The data must be returned in full, with no character altered.

╭──

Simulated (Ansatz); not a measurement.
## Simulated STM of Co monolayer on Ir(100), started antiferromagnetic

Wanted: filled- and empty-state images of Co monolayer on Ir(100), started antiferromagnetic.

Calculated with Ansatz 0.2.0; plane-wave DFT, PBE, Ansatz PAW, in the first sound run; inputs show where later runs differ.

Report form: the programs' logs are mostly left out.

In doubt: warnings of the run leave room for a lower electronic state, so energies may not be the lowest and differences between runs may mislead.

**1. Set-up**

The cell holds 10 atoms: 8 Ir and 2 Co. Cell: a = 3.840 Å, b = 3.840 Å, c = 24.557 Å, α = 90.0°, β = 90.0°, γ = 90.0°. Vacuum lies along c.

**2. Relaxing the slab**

╰──

- **RESULT**:
Simulated (Ansatz); not a measurement.
## Simulated STM of Co monolayer on Ir(100), started antiferromagnetic

Wanted: filled- and empty-state images of Co monolayer on Ir(100), started antiferromagnetic.

Calculated with Ansatz 0.2.0; plane-wave DFT, PBE, Ansatz PAW, in the first sound run; inputs show where later runs differ.

Report form: the programs' logs are mostly left out.

In doubt: warnings of the run leave room for a lower electronic state, so energies may not be the lowest and differences between runs may mislead.

**1. Set-up**

The cell holds 10 atoms: 8 Ir and 2 Co. Cell: a = 3.840 Å, b = 3.840 Å, c = 24.557 Å, α = 90.0°, β = 90.0°, γ = 90.0°. Vacuum lies along c.

**2. Relaxing the slab**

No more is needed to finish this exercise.